◆ **Records provided**:
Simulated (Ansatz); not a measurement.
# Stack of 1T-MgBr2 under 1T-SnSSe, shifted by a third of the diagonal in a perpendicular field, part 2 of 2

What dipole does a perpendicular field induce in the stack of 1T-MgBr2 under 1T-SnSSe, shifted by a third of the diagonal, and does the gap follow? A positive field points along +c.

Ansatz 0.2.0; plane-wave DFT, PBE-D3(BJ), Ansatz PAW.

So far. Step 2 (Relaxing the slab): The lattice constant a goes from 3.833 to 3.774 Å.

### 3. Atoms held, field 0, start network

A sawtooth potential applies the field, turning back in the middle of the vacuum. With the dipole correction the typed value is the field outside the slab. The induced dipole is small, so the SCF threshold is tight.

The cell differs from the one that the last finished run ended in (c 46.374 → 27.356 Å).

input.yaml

◆ **Requirement**: Write out the full listing, keeping every line exactly as it is.

◆ **Task result**:
Simulated (Ansatz); not a measurement.
# Stack of 1T-MgBr2 under 1T-SnSSe, shifted by a third of the diagonal in a perpendicular field, part 2 of 2

What dipole does a perpendicular field induce in the stack of 1T-MgBr2 under 1T-SnSSe, shifted by a third of the diagonal, and does the gap follow? A positive field points along +c.

Ansatz 0.2.0; plane-wave DFT, PBE-D3(BJ), Ansatz PAW.

So far. Step 2 (Relaxing the slab): The lattice constant a goes from 3.833 to 3.774 Å.

### 3. Atoms held, field 0, start network

A sawtooth potential applies the field, turning back in the middle of the vacuum. With the dipole correction the typed value is the field outside the slab. The induced dipole is small, so the SCF threshold is tight.

The cell differs from the one that the last finished run ended in (c 46.374 → 27.356 Å).

input.yaml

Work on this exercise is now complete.